**Task item**
Repeat exactly, please, the lines that begin at the start of the listing and end at the line holding "3.027 | 668 |".

**Given records**
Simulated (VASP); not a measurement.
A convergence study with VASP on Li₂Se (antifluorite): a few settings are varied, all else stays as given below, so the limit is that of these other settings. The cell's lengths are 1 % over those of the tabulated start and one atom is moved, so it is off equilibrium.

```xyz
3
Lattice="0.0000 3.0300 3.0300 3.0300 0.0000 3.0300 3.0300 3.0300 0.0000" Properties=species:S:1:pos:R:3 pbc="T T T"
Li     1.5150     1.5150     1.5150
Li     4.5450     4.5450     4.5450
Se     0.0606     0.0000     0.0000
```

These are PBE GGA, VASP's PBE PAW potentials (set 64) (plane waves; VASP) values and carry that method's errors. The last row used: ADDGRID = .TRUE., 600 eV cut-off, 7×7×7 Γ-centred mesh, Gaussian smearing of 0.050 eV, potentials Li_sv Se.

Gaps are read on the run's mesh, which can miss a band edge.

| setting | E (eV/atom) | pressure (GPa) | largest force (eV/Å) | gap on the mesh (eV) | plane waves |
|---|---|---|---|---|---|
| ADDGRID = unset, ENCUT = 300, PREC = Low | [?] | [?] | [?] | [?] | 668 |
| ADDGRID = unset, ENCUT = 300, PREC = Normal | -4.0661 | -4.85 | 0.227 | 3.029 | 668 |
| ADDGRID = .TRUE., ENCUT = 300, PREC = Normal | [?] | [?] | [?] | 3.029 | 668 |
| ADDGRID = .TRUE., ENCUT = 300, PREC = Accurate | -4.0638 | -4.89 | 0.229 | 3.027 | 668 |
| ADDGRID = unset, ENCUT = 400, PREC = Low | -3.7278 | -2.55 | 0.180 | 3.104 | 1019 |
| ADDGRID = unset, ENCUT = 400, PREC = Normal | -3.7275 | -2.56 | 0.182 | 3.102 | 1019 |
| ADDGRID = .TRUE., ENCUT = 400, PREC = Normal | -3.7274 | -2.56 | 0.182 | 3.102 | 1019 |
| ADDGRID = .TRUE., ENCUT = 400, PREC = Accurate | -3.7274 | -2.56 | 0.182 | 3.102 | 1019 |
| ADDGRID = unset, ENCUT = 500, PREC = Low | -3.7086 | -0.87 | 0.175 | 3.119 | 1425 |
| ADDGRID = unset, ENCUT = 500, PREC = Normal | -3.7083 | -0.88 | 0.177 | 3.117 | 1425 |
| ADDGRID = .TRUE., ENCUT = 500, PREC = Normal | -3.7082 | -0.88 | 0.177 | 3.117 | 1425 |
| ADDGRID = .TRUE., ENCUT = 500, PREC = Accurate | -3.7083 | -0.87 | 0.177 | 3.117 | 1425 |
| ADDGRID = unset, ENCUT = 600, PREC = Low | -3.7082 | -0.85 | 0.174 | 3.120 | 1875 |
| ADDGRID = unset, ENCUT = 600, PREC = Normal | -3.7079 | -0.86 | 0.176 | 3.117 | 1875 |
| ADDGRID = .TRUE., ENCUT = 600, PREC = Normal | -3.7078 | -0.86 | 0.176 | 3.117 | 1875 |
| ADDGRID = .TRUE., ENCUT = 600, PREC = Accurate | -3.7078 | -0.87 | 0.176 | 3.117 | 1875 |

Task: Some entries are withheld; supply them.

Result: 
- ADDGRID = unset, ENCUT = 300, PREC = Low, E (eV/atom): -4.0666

**Your response**
Simulated (VASP); not a measurement.
A convergence study with VASP on Li₂Se (antifluorite): a few settings are varied, all else stays as given below, so the limit is that of these other settings. The cell's lengths are 1 % over those of the tabulated start and one atom is moved, so it is off equilibrium.

```xyz
3
Lattice="0.0000 3.0300 3.0300 3.0300 0.0000 3.0300 3.0300 3.0300 0.0000" Properties=species:S:1:pos:R:3 pbc="T T T"
Li     1.5150     1.5150     1.5150
Li     4.5450     4.5450     4.5450
Se     0.0606     0.0000     0.0000
```

These are PBE GGA, VASP's PBE PAW potentials (set 64) (plane waves; VASP) values and carry that method's errors. The last row used: ADDGRID = .TRUE., 600 eV cut-off, 7×7×7 Γ-centred mesh, Gaussian smearing of 0.050 eV, potentials Li_sv Se.

Gaps are read on the run's mesh, which can miss a band edge.

| setting | E (eV/atom) | pressure (GPa) | largest force (eV/Å) | gap on the mesh (eV) | plane waves |
|---|---|---|---|---|---|
| ADDGRID = unset, ENCUT = 300, PREC = Low | [?] | [?] | [?] | [?] | 668 |
| ADDGRID = unset, ENCUT = 300, PREC = Normal | -4.0661 | -4.85 | 0.227 | 3.029 | 668 |
| ADDGRID = .TRUE., ENCUT = 300, PREC = Normal | [?] | [?] | [?] | 3.029 | 668 |
| ADDGRID = .TRUE., ENCUT = 300, PREC = Accurate | -4.0638 | -4.89 | 0.229 | 3.027 | 668 |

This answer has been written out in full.